= ACTIVITY =
Starting at the line that holds "## Two states of YbFe₂" and stopping at the line that holds "Level: PBE, with", restate the records below word for word, with both of those lines included.

============================================================
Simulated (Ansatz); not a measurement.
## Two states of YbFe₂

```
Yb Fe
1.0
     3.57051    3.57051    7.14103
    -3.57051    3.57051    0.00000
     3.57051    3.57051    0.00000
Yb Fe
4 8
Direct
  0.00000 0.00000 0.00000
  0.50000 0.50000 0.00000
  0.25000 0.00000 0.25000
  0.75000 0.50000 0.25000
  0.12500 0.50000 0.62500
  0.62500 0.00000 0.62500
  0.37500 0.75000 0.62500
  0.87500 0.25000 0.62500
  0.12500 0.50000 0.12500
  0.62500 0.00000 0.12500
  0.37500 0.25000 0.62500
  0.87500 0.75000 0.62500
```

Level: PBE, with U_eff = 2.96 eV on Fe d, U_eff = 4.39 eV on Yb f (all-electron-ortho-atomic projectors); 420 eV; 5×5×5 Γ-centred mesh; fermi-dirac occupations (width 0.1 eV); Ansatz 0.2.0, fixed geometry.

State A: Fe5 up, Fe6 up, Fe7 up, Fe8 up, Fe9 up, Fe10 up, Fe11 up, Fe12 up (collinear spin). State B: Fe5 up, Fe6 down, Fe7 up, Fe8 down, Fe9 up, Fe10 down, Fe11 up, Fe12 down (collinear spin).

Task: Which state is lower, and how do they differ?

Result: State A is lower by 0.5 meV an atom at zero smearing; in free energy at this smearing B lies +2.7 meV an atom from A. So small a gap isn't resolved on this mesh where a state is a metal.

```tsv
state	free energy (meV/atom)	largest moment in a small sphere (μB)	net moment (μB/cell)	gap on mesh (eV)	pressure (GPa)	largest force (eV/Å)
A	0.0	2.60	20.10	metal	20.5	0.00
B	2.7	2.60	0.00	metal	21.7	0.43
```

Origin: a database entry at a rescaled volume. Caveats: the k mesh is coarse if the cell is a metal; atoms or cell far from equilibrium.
============================================================

= WRITTEN SOLUTION =
## Two states of YbFe₂

```
Yb Fe
1.0
     3.57051    3.57051    7.14103
    -3.57051    3.57051    0.00000
     3.57051    3.57051    0.00000
Yb Fe
4 8
Direct
  0.00000 0.00000 0.00000
  0.50000 0.50000 0.00000
  0.25000 0.00000 0.25000
  0.75000 0.50000 0.25000
  0.12500 0.50000 0.62500
  0.62500 0.00000 0.62500
  0.37500 0.75000 0.62500
  0.87500 0.25000 0.62500
  0.12500 0.50000 0.12500
  0.62500 0.00000 0.12500
  0.37500 0.25000 0.62500
  0.87500 0.75000 0.62500
```

Level: PBE, with U_eff = 2.96 eV on Fe d, U_eff = 4.39 eV on Yb f (all-electron-ortho-atomic projectors); 420 eV; 5×5×5 Γ-centred mesh; fermi-dirac occupations (width 0.1 eV); Ansatz 0.2.0, fixed geometry.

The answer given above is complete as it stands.